◆ ENTRIES SUPPLIED ◆
*****
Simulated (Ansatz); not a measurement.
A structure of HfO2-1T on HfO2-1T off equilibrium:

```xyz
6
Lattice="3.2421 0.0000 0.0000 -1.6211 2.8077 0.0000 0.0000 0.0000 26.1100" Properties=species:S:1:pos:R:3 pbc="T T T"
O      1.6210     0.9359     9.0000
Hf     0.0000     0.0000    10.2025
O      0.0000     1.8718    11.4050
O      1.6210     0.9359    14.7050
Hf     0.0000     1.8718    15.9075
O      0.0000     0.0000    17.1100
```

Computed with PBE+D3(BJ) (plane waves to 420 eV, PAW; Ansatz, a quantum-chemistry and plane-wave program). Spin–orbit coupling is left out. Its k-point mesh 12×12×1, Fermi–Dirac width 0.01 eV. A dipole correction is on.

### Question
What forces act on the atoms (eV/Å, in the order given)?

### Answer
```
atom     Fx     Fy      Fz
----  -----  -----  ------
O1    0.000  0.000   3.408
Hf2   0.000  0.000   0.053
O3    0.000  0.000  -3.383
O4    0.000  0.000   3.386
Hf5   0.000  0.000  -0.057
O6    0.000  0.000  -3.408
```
*****

◆ WORK INSTRUCTION ◆
Exactly as written above, copy out all the records.

◆ EXERCISE RESPONSE ◆
Simulated (Ansatz); not a measurement.
A structure of HfO2-1T on HfO2-1T off equilibrium:

```xyz
6
Lattice="3.2421 0.0000 0.0000 -1.6211 2.8077 0.0000 0.0000 0.0000 26.1100" Properties=species:S:1:pos:R:3 pbc="T T T"
O      1.6210     0.9359     9.0000
Hf     0.0000     0.0000    10.2025
O      0.0000     1.8718    11.4050
O      1.6210     0.9359    14.7050
Hf     0.0000     1.8718    15.9075
O      0.0000     0.0000    17.1100
```

Computed with PBE+D3(BJ) (plane waves to 420 eV, PAW; Ansatz, a quantum-chemistry and plane-wave program). Spin–orbit coupling is left out. Its k-point mesh 12×12×1, Fermi–Dirac width 0.01 eV. A dipole correction is on.

### Question
What forces act on the atoms (eV/Å, in the order given)?

### Answer
```
atom     Fx     Fy      Fz
----  -----  -----  ------
O1    0.000  0.000   3.408
Hf2   0.000  0.000   0.053
O3    0.000  0.000  -3.383
O4    0.000  0.000   3.386
Hf5   0.000  0.000  -0.057
O6    0.000  0.000  -3.408
```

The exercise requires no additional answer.